■ Task item ■
When you reach the entries below, transcribe each line word for word.

■ Dataset ■
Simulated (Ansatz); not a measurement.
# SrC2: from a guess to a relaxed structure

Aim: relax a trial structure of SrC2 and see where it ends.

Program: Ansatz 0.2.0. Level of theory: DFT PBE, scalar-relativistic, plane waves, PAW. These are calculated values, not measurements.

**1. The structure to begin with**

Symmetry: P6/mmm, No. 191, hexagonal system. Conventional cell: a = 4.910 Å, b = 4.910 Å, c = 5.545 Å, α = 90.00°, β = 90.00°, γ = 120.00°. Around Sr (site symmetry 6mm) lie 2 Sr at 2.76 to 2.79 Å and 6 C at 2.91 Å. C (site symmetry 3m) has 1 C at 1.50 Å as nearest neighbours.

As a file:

■ Problem solution ■
Simulated (Ansatz); not a measurement.
# SrC2: from a guess to a relaxed structure

Aim: relax a trial structure of SrC2 and see where it ends.

Program: Ansatz 0.2.0. Level of theory: DFT PBE, scalar-relativistic, plane waves, PAW. These are calculated values, not measurements.

**1. The structure to begin with**

Symmetry: P6/mmm, No. 191, hexagonal system. Conventional cell: a = 4.910 Å, b = 4.910 Å, c = 5.545 Å, α = 90.00°, β = 90.00°, γ = 120.00°. Around Sr (site symmetry 6mm) lie 2 Sr at 2.76 to 2.79 Å and 6 C at 2.91 Å. C (site symmetry 3m) has 1 C at 1.50 Å as nearest neighbours.

As a file:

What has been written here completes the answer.